- **WORK INSTRUCTION**
Below is some data. Retype exactly the lines starting at the one with "What was the input of the first run?" and ending at the one with "A: The input".

───── PROVIDED RECORDS ─────

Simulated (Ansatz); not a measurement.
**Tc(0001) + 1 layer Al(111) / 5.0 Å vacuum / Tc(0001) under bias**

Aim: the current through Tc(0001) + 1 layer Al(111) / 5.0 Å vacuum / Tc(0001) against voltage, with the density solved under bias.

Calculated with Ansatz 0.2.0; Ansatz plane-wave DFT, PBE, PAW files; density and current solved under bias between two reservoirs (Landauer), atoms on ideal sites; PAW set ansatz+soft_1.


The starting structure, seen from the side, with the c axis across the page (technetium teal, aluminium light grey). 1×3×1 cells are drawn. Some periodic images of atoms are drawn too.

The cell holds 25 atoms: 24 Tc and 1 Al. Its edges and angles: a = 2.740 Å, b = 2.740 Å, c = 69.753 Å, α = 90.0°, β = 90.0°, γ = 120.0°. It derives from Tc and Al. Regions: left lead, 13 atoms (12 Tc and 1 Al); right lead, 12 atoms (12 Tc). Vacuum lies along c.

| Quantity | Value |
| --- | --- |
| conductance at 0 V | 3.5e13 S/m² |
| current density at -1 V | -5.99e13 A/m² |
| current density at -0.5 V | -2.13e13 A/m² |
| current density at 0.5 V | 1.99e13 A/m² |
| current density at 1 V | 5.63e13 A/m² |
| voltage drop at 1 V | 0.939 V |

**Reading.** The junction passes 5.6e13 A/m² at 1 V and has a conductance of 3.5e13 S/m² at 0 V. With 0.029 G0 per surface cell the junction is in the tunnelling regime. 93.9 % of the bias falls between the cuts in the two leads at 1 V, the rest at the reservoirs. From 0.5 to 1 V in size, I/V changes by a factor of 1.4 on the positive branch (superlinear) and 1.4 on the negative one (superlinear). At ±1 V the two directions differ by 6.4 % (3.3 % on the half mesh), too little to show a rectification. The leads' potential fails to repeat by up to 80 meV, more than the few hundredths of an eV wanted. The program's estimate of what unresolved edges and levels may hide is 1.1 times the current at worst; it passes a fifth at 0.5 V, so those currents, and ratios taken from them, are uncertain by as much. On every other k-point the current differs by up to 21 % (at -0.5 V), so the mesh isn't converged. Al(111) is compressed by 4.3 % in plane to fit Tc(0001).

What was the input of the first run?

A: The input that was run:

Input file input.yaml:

─────

- **RESULT**
What was the input of the first run?

A: The input that was run:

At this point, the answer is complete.